__WORK TASK__:
The line containing "Space group P6_3/mmc" marks the end, so write out exactly every line from the top of the entries below through that one.

__DATA PROVIDED__:
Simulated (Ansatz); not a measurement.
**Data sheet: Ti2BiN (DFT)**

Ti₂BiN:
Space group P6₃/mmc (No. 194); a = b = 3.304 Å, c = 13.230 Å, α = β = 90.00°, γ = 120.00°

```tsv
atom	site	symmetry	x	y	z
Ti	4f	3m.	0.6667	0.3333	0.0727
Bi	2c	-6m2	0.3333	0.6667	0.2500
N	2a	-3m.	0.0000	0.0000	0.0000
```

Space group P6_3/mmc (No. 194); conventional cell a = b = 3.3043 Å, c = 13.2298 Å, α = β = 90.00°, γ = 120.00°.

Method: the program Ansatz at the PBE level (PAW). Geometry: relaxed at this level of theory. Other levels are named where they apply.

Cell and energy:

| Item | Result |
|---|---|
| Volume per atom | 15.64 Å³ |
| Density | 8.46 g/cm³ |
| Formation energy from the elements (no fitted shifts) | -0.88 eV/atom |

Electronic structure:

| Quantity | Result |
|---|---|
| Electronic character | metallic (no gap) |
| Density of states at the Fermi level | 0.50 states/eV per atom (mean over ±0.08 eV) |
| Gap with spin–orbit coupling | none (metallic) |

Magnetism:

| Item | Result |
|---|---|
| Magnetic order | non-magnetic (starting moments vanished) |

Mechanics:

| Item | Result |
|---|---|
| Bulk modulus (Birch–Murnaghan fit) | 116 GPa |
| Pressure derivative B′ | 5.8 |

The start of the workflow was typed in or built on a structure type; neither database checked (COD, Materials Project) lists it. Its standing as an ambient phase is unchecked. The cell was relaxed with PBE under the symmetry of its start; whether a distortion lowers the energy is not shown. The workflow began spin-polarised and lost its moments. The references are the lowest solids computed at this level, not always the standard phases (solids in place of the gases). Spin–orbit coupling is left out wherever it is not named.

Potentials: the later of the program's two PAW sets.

__YOUR RESPONSE__:
Simulated (Ansatz); not a measurement.
**Data sheet: Ti2BiN (DFT)**

Ti₂BiN:
Space group P6₃/mmc (No. 194); a = b = 3.304 Å, c = 13.230 Å, α = β = 90.00°, γ = 120.00°

```tsv
atom	site	symmetry	x	y	z
Ti	4f	3m.	0.6667	0.3333	0.0727
Bi	2c	-6m2	0.3333	0.6667	0.2500
N	2a	-3m.	0.0000	0.0000	0.0000
```

Space group P6_3/mmc (No. 194); conventional cell a = b = 3.3043 Å, c = 13.2298 Å, α = β = 90.00°, γ = 120.00°.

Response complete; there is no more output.